- Assigned task
Reproduce only the top of the records, down to and including the line containing "CuS₂, orthorhombic, space".

• • •

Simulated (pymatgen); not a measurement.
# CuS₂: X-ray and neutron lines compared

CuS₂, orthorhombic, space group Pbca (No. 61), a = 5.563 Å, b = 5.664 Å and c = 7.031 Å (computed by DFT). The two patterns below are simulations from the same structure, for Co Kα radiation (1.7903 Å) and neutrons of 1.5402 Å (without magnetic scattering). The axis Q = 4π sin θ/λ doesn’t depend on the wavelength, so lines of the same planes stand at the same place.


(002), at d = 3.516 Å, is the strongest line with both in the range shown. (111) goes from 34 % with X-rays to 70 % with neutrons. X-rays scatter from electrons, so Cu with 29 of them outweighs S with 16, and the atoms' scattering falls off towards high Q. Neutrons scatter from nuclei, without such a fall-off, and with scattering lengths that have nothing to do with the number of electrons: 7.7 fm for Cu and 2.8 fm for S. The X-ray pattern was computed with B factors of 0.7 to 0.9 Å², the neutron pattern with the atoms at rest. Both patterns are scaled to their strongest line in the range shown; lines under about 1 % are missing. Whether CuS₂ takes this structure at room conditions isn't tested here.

• • •

- Task answer
Simulated (pymatgen); not a measurement.
# CuS₂: X-ray and neutron lines compared

CuS₂, orthorhombic, space group Pbca (No. 61), a = 5.563 Å, b = 5.664 Å and c = 7.031 Å (computed by DFT). The two patterns below are simulations from the same structure, for Co Kα radiation (1.7903 Å) and neutrons of 1.5402 Å (without magnetic scattering). The axis Q = 4π sin θ/λ doesn’t depend on the wavelength, so lines of the same planes stand at the same place.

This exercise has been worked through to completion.